> Requirement
Below is the data. Give it again, complete and exact.

> Source data
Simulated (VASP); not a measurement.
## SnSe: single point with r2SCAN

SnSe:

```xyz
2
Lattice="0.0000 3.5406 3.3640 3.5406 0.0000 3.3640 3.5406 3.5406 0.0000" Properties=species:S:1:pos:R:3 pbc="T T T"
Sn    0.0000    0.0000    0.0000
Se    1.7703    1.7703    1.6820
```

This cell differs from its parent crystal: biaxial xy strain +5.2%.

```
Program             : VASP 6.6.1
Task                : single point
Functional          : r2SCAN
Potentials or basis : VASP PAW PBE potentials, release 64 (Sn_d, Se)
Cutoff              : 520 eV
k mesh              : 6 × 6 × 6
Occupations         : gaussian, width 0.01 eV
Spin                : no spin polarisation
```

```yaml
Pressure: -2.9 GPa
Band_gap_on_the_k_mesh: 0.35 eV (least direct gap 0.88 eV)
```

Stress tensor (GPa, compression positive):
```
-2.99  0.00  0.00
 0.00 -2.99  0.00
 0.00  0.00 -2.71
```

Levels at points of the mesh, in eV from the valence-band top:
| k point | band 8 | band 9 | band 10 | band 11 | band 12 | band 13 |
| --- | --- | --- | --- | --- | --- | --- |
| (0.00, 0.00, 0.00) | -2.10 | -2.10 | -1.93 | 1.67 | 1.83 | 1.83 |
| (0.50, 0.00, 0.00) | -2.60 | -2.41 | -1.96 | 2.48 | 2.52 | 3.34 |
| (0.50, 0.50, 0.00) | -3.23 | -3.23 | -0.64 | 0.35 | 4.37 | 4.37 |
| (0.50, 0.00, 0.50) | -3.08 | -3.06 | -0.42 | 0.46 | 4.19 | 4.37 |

> Task output
Simulated (VASP); not a measurement.
## SnSe: single point with r2SCAN

SnSe:

```xyz
2
Lattice="0.0000 3.5406 3.3640 3.5406 0.0000 3.3640 3.5406 3.5406 0.0000" Properties=species:S:1:pos:R:3 pbc="T T T"
Sn    0.0000    0.0000    0.0000
Se    1.7703    1.7703    1.6820
```

This cell differs from its parent crystal: biaxial xy strain +5.2%.

```
Program             : VASP 6.6.1
Task                : single point
Functional          : r2SCAN
Potentials or basis : VASP PAW PBE potentials, release 64 (Sn_d, Se)
Cutoff              : 520 eV
k mesh              : 6 × 6 × 6
Occupations         : gaussian, width 0.01 eV
Spin                : no spin polarisation
```

```yaml
Pressure: -2.9 GPa
Band_gap_on_the_k_mesh: 0.35 eV (least direct gap 0.88 eV)
```

Stress tensor (GPa, compression positive):
```
-2.99  0.00  0.00
 0.00 -2.99  0.00
 0.00  0.00 -2.71
```

Levels at points of the mesh, in eV from the valence-band top:
| k point | band 8 | band 9 | band 10 | band 11 | band 12 | band 13 |
| --- | --- | --- | --- | --- | --- | --- |
| (0.00, 0.00, 0.00) | -2.10 | -2.10 | -1.93 | 1.67 | 1.83 | 1.83 |
| (0.50, 0.00, 0.00) | -2.60 | -2.41 | -1.96 | 2.48 | 2.52 | 3.34 |
| (0.50, 0.50, 0.00) | -3.23 | -3.23 | -0.64 | 0.35 | 4.37 | 4.37 |
| (0.50, 0.00, 0.50) | -3.08 | -3.06 | -0.42 | 0.46 | 4.19 | 4.37 |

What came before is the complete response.